**Information given**:
##########
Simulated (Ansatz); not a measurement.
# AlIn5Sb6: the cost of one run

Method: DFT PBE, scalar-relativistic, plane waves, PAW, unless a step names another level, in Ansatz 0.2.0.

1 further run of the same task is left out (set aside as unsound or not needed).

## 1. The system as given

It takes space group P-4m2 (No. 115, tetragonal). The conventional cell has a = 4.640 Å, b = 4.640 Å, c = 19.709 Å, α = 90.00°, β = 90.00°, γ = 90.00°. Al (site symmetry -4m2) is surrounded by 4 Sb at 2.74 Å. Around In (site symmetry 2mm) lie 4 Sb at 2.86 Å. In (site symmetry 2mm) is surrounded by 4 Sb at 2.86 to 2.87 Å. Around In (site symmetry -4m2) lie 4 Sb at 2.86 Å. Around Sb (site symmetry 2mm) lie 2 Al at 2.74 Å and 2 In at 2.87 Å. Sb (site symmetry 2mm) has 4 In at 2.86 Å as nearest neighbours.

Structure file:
##########

**Brief**:
Each line above should be duplicated without any alteration.

**Response box**:
Simulated (Ansatz); not a measurement.
# AlIn5Sb6: the cost of one run

Method: DFT PBE, scalar-relativistic, plane waves, PAW, unless a step names another level, in Ansatz 0.2.0.

1 further run of the same task is left out (set aside as unsound or not needed).

## 1. The system as given

It takes space group P-4m2 (No. 115, tetragonal). The conventional cell has a = 4.640 Å, b = 4.640 Å, c = 19.709 Å, α = 90.00°, β = 90.00°, γ = 90.00°. Al (site symmetry -4m2) is surrounded by 4 Sb at 2.74 Å. Around In (site symmetry 2mm) lie 4 Sb at 2.86 Å. In (site symmetry 2mm) is surrounded by 4 Sb at 2.86 to 2.87 Å. Around In (site symmetry -4m2) lie 4 Sb at 2.86 Å. Around Sb (site symmetry 2mm) lie 2 Al at 2.74 Å and 2 In at 2.87 Å. Sb (site symmetry 2mm) has 4 In at 2.86 Å as nearest neighbours.

Structure file:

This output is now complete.